From the line with "off an axis." through the line with "The calculation used", inclusive, return each line of the data below exactly and leave the rest out.

────────────────
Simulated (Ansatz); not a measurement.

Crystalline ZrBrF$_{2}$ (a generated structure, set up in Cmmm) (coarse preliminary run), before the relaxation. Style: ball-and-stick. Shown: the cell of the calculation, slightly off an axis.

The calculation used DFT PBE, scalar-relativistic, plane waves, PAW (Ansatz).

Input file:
────────────────

→ Answer section
Crystalline ZrBrF$_{2}$ (a generated structure, set up in Cmmm) (coarse preliminary run), before the relaxation. Style: ball-and-stick. Shown: the cell of the calculation, slightly off an axis.

The calculation used DFT PBE, scalar-relativistic, plane waves, PAW (Ansatz).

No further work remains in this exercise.